[Work order]:
All lines between the start of the listing below and the line containing "Method: DFT, PBE, PAW", inclusive, must be repeated exactly.

[Stored data]:

>>>

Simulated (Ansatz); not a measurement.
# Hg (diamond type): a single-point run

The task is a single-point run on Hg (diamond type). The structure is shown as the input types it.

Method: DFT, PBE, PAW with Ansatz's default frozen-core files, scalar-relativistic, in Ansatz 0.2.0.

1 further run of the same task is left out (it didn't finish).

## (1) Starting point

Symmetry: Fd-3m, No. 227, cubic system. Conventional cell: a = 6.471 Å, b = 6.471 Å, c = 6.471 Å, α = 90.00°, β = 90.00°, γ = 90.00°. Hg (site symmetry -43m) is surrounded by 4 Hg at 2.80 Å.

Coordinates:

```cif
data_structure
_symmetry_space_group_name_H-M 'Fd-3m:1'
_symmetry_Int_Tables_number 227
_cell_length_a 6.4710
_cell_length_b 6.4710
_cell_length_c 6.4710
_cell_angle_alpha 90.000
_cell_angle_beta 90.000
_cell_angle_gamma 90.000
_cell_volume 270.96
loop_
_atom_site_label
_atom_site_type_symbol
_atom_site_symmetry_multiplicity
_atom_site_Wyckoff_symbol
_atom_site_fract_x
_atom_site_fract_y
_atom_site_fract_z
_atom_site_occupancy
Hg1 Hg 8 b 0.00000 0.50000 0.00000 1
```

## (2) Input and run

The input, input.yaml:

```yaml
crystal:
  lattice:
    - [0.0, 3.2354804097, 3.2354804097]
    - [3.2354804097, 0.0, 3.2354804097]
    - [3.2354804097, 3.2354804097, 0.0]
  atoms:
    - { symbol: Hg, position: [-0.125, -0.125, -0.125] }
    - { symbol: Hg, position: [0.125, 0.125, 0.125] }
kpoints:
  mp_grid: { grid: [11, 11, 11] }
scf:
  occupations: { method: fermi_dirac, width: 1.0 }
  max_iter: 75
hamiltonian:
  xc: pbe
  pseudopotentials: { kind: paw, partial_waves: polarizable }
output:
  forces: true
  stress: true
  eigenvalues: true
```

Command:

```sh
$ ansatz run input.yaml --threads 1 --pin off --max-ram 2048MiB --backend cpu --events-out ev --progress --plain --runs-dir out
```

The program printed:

<<<

[Response area]:
Simulated (Ansatz); not a measurement.
# Hg (diamond type): a single-point run

The task is a single-point run on Hg (diamond type). The structure is shown as the input types it.

Method: DFT, PBE, PAW with Ansatz's default frozen-core files, scalar-relativistic, in Ansatz 0.2.0.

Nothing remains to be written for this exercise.